> [Action item] Reproduce the complete listing without any deviation.

> [Exercise data]
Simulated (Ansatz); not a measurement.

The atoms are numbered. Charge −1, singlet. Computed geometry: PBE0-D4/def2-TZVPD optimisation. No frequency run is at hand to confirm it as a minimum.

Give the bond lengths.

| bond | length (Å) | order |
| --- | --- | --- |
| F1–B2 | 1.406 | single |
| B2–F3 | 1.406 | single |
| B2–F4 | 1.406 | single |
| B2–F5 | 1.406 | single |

> [Answer box]
Simulated (Ansatz); not a measurement.

The atoms are numbered. Charge −1, singlet. Computed geometry: PBE0-D4/def2-TZVPD optimisation. No frequency run is at hand to confirm it as a minimum.

Give the bond lengths.

| bond | length (Å) | order |
| --- | --- | --- |
| F1–B2 | 1.406 | single |
| B2–F3 | 1.406 | single |
| B2–F4 | 1.406 | single |
| B2–F5 | 1.406 | single |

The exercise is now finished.